## Data excerpts
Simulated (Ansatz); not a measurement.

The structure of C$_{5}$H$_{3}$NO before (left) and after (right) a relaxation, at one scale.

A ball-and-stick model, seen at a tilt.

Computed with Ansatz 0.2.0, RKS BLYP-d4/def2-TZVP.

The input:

## Task item
The output should restate the data exactly, with no line missing.

## Task answer
Simulated (Ansatz); not a measurement.

The structure of C$_{5}$H$_{3}$NO before (left) and after (right) a relaxation, at one scale.

A ball-and-stick model, seen at a tilt.

Computed with Ansatz 0.2.0, RKS BLYP-d4/def2-TZVP.

The input:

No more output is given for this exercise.